* [WORK REQUEST] Starting at the line that contains "Atom numbers follow the list: La1, Mg2." in the listing below, write out every line word for word until you have written the line that contains "The conventional cell".

* [AVAILABLE DATA]
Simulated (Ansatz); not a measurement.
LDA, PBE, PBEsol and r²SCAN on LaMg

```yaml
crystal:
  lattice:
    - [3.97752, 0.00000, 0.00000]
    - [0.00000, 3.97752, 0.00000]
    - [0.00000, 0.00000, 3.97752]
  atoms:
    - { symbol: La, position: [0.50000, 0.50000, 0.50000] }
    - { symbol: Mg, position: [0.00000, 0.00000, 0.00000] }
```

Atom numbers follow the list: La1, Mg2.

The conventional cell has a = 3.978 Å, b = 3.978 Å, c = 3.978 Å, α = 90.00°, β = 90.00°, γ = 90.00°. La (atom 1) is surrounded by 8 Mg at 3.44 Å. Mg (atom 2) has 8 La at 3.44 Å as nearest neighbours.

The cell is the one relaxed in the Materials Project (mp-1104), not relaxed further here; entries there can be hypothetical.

* [RESPONSE]
Atom numbers follow the list: La1, Mg2.

The conventional cell has a = 3.978 Å, b = 3.978 Å, c = 3.978 Å, α = 90.00°, β = 90.00°, γ = 90.00°. La (atom 1) is surrounded by 8 Mg at 3.44 Å. Mg (atom 2) has 8 La at 3.44 Å as nearest neighbours.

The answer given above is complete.